= RECORDS PROVIDED =
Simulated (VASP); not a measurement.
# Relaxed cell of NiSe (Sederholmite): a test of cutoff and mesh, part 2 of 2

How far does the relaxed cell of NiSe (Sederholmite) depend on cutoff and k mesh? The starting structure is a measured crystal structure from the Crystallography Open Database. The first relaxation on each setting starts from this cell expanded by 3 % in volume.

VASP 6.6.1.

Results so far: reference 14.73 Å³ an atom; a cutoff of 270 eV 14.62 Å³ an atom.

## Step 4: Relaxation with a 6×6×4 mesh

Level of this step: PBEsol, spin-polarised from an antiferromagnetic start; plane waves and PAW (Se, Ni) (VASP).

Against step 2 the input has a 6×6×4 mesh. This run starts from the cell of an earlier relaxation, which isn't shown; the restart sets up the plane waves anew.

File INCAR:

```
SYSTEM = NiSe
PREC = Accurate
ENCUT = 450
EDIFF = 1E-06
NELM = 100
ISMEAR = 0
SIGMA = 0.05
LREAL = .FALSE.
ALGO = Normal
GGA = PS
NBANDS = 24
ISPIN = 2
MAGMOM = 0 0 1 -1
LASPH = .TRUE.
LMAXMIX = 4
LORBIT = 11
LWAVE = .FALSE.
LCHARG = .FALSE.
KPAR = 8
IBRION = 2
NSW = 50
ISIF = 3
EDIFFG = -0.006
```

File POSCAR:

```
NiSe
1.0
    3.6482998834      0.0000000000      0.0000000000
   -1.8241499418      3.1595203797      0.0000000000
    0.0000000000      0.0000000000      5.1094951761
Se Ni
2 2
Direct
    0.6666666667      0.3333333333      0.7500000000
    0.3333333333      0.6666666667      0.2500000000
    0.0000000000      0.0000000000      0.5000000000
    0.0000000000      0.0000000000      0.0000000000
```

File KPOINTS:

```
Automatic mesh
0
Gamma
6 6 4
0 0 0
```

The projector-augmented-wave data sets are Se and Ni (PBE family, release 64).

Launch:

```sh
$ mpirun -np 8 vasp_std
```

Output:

= REQUIRED ACTION =
Print exactly, and only, the lines beginning at the top of the listing and ending at the line with "# Relaxed cell".

= ANSWER SPACE =
Simulated (VASP); not a measurement.
# Relaxed cell of NiSe (Sederholmite): a test of cutoff and mesh, part 2 of 2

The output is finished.